(INFORMATION SUPPLIED)

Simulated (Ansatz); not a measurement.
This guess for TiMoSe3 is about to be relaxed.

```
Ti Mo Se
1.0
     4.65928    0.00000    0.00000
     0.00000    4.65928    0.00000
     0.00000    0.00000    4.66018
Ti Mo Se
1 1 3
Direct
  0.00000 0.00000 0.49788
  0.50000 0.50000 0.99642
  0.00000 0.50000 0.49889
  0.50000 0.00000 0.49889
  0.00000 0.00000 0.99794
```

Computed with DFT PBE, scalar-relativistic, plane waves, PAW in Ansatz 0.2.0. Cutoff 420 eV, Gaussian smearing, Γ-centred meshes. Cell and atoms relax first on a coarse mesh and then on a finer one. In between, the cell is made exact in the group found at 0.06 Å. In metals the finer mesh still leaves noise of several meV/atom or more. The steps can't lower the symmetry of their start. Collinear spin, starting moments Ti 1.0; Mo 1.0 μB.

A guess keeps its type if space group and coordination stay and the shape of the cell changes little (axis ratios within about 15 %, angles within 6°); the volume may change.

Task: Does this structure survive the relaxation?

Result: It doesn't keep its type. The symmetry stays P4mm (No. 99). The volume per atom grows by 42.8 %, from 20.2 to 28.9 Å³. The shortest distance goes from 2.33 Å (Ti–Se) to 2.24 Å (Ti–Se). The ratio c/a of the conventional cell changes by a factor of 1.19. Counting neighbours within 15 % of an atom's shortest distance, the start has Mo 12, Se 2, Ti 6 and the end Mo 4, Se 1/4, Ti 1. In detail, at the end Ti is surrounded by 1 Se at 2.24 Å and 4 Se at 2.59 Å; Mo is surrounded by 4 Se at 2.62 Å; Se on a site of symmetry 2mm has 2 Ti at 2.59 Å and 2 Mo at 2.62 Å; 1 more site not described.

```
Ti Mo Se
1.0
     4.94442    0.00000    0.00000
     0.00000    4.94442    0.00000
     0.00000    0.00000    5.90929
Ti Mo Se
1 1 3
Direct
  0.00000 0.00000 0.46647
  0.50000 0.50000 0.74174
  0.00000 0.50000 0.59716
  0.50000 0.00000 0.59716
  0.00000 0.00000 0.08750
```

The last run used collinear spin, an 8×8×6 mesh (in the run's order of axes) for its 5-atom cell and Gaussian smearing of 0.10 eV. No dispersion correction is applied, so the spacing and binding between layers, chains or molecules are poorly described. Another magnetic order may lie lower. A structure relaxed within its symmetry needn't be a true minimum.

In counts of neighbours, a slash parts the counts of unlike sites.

(End INFORMATION SUPPLIED)

• [ASSIGNED TASK] Starting at the line that contains "Computed with DFT" and stopping after the line that contains "Task: Does this", write out every line exactly as it appears above, and no other line.

• [YOUR RESPONSE]
Computed with DFT PBE, scalar-relativistic, plane waves, PAW in Ansatz 0.2.0. Cutoff 420 eV, Gaussian smearing, Γ-centred meshes. Cell and atoms relax first on a coarse mesh and then on a finer one. In between, the cell is made exact in the group found at 0.06 Å. In metals the finer mesh still leaves noise of several meV/atom or more. The steps can't lower the symmetry of their start. Collinear spin, starting moments Ti 1.0; Mo 1.0 μB.

A guess keeps its type if space group and coordination stay and the shape of the cell changes little (axis ratios within about 15 %, angles within 6°); the volume may change.

Task: Does this structure survive the relaxation?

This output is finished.